The answer must be an exact restatement of all the data.

Material supplied section start
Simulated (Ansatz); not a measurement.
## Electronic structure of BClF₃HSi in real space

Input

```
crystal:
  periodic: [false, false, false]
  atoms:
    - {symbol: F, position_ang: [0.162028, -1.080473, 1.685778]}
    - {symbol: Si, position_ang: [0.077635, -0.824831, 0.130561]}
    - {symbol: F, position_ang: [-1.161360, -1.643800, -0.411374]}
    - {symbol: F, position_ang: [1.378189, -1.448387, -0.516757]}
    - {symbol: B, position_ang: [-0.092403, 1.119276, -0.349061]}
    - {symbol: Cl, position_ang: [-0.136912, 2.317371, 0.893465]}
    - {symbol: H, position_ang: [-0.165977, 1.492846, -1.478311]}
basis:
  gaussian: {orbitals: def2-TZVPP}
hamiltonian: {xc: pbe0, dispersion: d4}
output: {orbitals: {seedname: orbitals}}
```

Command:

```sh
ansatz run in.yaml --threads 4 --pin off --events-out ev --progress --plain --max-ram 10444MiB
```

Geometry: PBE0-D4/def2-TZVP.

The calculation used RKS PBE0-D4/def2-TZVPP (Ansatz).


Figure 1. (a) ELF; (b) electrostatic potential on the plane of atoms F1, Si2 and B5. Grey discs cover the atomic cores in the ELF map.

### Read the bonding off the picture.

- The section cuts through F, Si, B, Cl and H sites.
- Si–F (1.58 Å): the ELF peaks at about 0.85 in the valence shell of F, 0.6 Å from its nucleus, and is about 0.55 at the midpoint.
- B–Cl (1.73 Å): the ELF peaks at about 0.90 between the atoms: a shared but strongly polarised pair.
Material supplied section end

• **Exercise output**
Simulated (Ansatz); not a measurement.
## Electronic structure of BClF₃HSi in real space

Input

```
crystal:
  periodic: [false, false, false]
  atoms:
    - {symbol: F, position_ang: [0.162028, -1.080473, 1.685778]}
    - {symbol: Si, position_ang: [0.077635, -0.824831, 0.130561]}
    - {symbol: F, position_ang: [-1.161360, -1.643800, -0.411374]}
    - {symbol: F, position_ang: [1.378189, -1.448387, -0.516757]}
    - {symbol: B, position_ang: [-0.092403, 1.119276, -0.349061]}
    - {symbol: Cl, position_ang: [-0.136912, 2.317371, 0.893465]}
    - {symbol: H, position_ang: [-0.165977, 1.492846, -1.478311]}
basis:
  gaussian: {orbitals: def2-TZVPP}
hamiltonian: {xc: pbe0, dispersion: d4}
output: {orbitals: {seedname: orbitals}}
```

Command:

```sh
ansatz run in.yaml --threads 4 --pin off --events-out ev --progress --plain --max-ram 10444MiB
```

Geometry: PBE0-D4/def2-TZVP.

The calculation used RKS PBE0-D4/def2-TZVPP (Ansatz).


Figure 1. (a) ELF; (b) electrostatic potential on the plane of atoms F1, Si2 and B5. Grey discs cover the atomic cores in the ELF map.

### Read the bonding off the picture.

- The section cuts through F, Si, B, Cl and H sites.
- Si–F (1.58 Å): the ELF peaks at about 0.85 in the valence shell of F, 0.6 Å from its nucleus, and is about 0.55 at the midpoint.
- B–Cl (1.73 Å): the ELF peaks at about 0.90 between the atoms: a shared but strongly polarised pair.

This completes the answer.